* **Exercise**: Copy exactly the lines from the first line of the records below through the line containing "penetration of CsCoF₃**", including both, and nothing else.

****************************************

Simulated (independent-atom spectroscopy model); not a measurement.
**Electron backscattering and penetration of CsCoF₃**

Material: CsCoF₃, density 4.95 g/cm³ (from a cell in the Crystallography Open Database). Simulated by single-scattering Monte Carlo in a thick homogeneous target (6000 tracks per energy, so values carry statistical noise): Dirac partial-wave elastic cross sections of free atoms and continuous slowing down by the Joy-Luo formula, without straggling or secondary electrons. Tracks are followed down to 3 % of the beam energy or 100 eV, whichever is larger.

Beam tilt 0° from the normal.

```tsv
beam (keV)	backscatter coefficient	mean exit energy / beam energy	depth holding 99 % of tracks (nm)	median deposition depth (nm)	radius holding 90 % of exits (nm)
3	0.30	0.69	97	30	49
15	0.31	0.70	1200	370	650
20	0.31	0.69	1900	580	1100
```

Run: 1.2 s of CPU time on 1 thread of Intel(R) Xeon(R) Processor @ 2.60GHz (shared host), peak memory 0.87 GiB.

****************************************

* **Problem solution**:
Simulated (independent-atom spectroscopy model); not a measurement.
**Electron backscattering and penetration of CsCoF₃**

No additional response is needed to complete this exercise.